### Record extracts
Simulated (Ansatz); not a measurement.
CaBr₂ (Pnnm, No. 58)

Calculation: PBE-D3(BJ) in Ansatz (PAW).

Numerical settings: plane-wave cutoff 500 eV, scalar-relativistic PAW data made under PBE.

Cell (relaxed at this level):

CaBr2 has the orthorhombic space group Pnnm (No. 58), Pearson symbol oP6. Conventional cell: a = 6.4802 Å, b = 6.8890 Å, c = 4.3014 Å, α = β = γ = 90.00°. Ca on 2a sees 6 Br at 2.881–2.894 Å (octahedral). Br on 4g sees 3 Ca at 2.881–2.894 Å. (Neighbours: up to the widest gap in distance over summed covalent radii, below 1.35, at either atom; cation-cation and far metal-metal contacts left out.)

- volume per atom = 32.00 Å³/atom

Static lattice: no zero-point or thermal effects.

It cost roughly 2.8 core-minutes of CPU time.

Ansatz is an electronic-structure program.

### Work instruction
Return, word for word, the lines of the data above from the line with "- volume per atom = 32.00 Å³/atom" through the line with "It cost roughly 2.8 core-minutes of CPU time.", inclusive.

### Task output
- volume per atom = 32.00 Å³/atom

Static lattice: no zero-point or thermal effects.

It cost roughly 2.8 core-minutes of CPU time.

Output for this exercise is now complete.